Work task:
Would you return the material below exactly, with no line left out?

+---+
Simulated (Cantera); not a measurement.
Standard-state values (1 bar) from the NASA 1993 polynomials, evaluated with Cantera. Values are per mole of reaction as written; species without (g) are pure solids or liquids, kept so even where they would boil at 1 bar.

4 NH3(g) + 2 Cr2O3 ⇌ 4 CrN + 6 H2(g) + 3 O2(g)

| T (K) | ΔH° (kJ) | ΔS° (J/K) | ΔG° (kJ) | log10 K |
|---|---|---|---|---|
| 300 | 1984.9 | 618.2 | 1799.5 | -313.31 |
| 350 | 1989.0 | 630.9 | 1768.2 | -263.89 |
+---+

Answer space:
Simulated (Cantera); not a measurement.
Standard-state values (1 bar) from the NASA 1993 polynomials, evaluated with Cantera. Values are per mole of reaction as written; species without (g) are pure solids or liquids, kept so even where they would boil at 1 bar.

4 NH3(g) + 2 Cr2O3 ⇌ 4 CrN + 6 H2(g) + 3 O2(g)

| T (K) | ΔH° (kJ) | ΔS° (J/K) | ΔG° (kJ) | log10 K |
|---|---|---|---|---|
| 300 | 1984.9 | 618.2 | 1799.5 | -313.31 |
| 350 | 1989.0 | 630.9 | 1768.2 | -263.89 |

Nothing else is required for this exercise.